» DATASET EXTRACT:
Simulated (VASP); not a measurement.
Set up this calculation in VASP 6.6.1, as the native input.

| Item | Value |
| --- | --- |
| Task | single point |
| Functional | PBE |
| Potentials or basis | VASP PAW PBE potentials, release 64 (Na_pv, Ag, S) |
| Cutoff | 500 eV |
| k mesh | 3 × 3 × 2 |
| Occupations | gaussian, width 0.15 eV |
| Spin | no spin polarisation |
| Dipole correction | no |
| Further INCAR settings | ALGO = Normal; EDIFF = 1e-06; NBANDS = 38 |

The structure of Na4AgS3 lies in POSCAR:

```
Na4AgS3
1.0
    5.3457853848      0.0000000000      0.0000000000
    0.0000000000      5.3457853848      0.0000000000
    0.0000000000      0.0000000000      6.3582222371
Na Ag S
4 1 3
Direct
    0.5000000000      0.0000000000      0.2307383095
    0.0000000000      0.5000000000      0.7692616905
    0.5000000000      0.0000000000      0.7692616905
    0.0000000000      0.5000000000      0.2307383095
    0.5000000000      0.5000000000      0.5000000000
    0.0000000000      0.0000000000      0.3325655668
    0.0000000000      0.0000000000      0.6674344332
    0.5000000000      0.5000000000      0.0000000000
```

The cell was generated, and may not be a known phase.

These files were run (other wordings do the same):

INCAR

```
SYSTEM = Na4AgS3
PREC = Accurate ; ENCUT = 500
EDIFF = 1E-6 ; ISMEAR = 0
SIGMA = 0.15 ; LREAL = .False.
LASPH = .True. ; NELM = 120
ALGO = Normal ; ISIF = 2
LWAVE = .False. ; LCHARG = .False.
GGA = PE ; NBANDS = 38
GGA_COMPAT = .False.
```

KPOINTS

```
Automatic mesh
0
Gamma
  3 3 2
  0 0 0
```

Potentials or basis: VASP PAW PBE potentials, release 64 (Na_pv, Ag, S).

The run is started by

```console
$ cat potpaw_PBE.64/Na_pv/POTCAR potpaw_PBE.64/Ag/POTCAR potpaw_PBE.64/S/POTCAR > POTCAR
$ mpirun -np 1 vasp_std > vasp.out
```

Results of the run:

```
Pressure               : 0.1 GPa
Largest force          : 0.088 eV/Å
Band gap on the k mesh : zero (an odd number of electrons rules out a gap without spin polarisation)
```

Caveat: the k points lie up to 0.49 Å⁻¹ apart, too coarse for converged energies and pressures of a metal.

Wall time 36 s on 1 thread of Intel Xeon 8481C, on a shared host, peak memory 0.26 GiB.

» WORK REQUEST:
Please return only the lines above, starting at the line that has "The structure of" and ending at the line that has "Caveat: the k", keeping both and leaving each one unchanged.

» EXERCISE ANSWER:
The structure of Na4AgS3 lies in POSCAR:

```
Na4AgS3
1.0
    5.3457853848      0.0000000000      0.0000000000
    0.0000000000      5.3457853848      0.0000000000
    0.0000000000      0.0000000000      6.3582222371
Na Ag S
4 1 3
Direct
    0.5000000000      0.0000000000      0.2307383095
    0.0000000000      0.5000000000      0.7692616905
    0.5000000000      0.0000000000      0.7692616905
    0.0000000000      0.5000000000      0.2307383095
    0.5000000000      0.5000000000      0.5000000000
    0.0000000000      0.0000000000      0.3325655668
    0.0000000000      0.0000000000      0.6674344332
    0.5000000000      0.5000000000      0.0000000000
```

The cell was generated, and may not be a known phase.

These files were run (other wordings do the same):

INCAR

```
SYSTEM = Na4AgS3
PREC = Accurate ; ENCUT = 500
EDIFF = 1E-6 ; ISMEAR = 0
SIGMA = 0.15 ; LREAL = .False.
LASPH = .True. ; NELM = 120
ALGO = Normal ; ISIF = 2
LWAVE = .False. ; LCHARG = .False.
GGA = PE ; NBANDS = 38
GGA_COMPAT = .False.
```

KPOINTS

```
Automatic mesh
0
Gamma
  3 3 2
  0 0 0
```

Potentials or basis: VASP PAW PBE potentials, release 64 (Na_pv, Ag, S).

The run is started by

```console
$ cat potpaw_PBE.64/Na_pv/POTCAR potpaw_PBE.64/Ag/POTCAR potpaw_PBE.64/S/POTCAR > POTCAR
$ mpirun -np 1 vasp_std > vasp.out
```

Results of the run:

```
Pressure               : 0.1 GPa
Largest force          : 0.088 eV/Å
Band gap on the k mesh : zero (an odd number of electrons rules out a gap without spin polarisation)
```

Caveat: the k points lie up to 0.49 Å⁻¹ apart, too coarse for converged energies and pressures of a metal.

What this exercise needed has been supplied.